== Data provided ==
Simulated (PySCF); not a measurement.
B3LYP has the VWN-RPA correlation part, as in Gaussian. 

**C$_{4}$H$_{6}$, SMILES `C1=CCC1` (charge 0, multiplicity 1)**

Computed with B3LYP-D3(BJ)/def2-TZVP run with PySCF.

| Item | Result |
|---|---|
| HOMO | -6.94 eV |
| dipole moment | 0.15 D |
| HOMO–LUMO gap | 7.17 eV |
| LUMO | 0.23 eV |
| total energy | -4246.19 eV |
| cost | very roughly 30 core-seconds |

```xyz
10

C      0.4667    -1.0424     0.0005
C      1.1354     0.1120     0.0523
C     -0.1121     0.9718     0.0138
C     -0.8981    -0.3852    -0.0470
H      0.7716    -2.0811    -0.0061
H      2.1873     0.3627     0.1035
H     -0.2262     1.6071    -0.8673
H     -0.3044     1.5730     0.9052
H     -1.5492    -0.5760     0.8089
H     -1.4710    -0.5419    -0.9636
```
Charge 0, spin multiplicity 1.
===

Assignment
Set the records above down again. Match them exactly.

Response box
Simulated (PySCF); not a measurement.
B3LYP has the VWN-RPA correlation part, as in Gaussian. 

**C$_{4}$H$_{6}$, SMILES `C1=CCC1` (charge 0, multiplicity 1)**

Computed with B3LYP-D3(BJ)/def2-TZVP run with PySCF.

| Item | Result |
|---|---|
| HOMO | -6.94 eV |
| dipole moment | 0.15 D |
| HOMO–LUMO gap | 7.17 eV |
| LUMO | 0.23 eV |
| total energy | -4246.19 eV |
| cost | very roughly 30 core-seconds |

```xyz
10

C      0.4667    -1.0424     0.0005
C      1.1354     0.1120     0.0523
C     -0.1121     0.9718     0.0138
C     -0.8981    -0.3852    -0.0470
H      0.7716    -2.0811    -0.0061
H      2.1873     0.3627     0.1035
H     -0.2262     1.6071    -0.8673
H     -0.3044     1.5730     0.9052
H     -1.5492    -0.5760     0.8089
H     -1.4710    -0.5419    -0.9636
```
Charge 0, spin multiplicity 1.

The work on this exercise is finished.